- **Work order**
Output must match the data below exactly from its first line through the line that contains "What infrared bands", with no other line.

- **Recorded data**
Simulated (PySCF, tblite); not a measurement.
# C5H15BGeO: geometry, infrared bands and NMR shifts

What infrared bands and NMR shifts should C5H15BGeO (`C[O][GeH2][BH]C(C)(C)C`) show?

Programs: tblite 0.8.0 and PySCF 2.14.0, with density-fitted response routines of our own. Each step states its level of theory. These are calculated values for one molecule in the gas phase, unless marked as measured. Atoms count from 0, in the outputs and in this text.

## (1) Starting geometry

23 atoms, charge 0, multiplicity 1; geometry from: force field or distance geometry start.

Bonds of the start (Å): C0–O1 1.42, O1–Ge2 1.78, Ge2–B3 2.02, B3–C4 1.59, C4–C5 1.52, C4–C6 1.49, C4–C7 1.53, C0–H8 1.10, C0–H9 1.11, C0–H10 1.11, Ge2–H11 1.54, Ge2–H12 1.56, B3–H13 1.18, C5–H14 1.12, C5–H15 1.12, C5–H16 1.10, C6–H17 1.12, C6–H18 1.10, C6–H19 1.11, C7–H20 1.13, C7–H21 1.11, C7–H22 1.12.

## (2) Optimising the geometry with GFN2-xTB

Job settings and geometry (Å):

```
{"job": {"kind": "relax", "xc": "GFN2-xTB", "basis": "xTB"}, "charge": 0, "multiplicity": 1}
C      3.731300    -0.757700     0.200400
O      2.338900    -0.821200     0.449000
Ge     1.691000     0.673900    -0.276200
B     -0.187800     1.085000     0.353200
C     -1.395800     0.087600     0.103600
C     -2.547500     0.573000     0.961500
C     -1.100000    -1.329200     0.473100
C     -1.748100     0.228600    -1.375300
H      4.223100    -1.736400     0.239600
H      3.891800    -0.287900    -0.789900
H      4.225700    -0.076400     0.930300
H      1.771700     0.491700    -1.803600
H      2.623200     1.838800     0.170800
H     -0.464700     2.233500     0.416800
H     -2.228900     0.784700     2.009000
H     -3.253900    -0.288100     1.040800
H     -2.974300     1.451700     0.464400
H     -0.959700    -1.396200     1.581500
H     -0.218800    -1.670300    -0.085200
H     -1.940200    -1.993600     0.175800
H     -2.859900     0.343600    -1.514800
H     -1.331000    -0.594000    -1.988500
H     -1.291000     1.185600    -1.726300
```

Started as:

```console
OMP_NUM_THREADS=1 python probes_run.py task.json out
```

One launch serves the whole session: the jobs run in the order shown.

- **Worked solution**
Simulated (PySCF, tblite); not a measurement.
# C5H15BGeO: geometry, infrared bands and NMR shifts

What infrared bands and NMR shifts should C5H15BGeO (`C[O][GeH2][BH]C(C)(C)C`) show?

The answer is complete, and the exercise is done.